- **BRIEF**: The answer must restate the records below word for word.

▼
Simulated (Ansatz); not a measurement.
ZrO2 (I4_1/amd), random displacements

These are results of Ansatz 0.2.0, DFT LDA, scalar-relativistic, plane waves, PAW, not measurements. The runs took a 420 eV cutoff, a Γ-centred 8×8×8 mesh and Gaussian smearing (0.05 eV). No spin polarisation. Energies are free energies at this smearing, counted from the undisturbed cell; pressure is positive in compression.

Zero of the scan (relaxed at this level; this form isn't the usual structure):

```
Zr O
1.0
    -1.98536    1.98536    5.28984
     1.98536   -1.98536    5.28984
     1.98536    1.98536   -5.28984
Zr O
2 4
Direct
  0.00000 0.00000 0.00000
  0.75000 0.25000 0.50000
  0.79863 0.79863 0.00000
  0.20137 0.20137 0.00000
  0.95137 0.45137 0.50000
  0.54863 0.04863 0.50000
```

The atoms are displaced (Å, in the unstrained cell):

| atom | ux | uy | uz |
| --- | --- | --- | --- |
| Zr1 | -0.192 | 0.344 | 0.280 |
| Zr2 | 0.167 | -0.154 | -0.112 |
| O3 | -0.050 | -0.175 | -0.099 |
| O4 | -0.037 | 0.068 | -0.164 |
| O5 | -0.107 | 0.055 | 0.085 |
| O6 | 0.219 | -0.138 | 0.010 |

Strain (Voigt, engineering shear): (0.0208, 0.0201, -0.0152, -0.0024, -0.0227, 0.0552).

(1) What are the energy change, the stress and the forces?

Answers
▲

- **TASK SOLUTION**:
Simulated (Ansatz); not a measurement.
ZrO2 (I4_1/amd), random displacements

These are results of Ansatz 0.2.0, DFT LDA, scalar-relativistic, plane waves, PAW, not measurements. The runs took a 420 eV cutoff, a Γ-centred 8×8×8 mesh and Gaussian smearing (0.05 eV). No spin polarisation. Energies are free energies at this smearing, counted from the undisturbed cell; pressure is positive in compression.

Zero of the scan (relaxed at this level; this form isn't the usual structure):

```
Zr O
1.0
    -1.98536    1.98536    5.28984
     1.98536   -1.98536    5.28984
     1.98536    1.98536   -5.28984
Zr O
2 4
Direct
  0.00000 0.00000 0.00000
  0.75000 0.25000 0.50000
  0.79863 0.79863 0.00000
  0.20137 0.20137 0.00000
  0.95137 0.45137 0.50000
  0.54863 0.04863 0.50000
```

The atoms are displaced (Å, in the unstrained cell):

| atom | ux | uy | uz |
| --- | --- | --- | --- |
| Zr1 | -0.192 | 0.344 | 0.280 |
| Zr2 | 0.167 | -0.154 | -0.112 |
| O3 | -0.050 | -0.175 | -0.099 |
| O4 | -0.037 | 0.068 | -0.164 |
| O5 | -0.107 | 0.055 | 0.085 |
| O6 | 0.219 | -0.138 | 0.010 |

Strain (Voigt, engineering shear): (0.0208, 0.0201, -0.0152, -0.0024, -0.0227, 0.0552).

(1) What are the energy change, the stress and the forces?

Answers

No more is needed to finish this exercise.